◆ **Task item**:
A verbatim reproduction of the lines below, from the line containing "ladder of methods**" through the line containing "## 1. The structure", both ends included, is the whole required output.

== Information supplied

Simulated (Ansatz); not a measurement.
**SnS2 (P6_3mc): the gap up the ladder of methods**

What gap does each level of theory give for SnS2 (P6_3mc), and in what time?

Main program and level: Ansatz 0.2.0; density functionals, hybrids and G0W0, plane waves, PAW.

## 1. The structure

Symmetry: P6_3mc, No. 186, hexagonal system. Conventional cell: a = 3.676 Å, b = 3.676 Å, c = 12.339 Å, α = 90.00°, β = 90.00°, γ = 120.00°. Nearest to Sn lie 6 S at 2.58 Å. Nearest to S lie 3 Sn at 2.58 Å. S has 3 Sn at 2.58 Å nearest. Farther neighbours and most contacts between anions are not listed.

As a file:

====

◆ **Response area**:
**SnS2 (P6_3mc): the gap up the ladder of methods**

What gap does each level of theory give for SnS2 (P6_3mc), and in what time?

Main program and level: Ansatz 0.2.0; density functionals, hybrids and G0W0, plane waves, PAW.

## 1. The structure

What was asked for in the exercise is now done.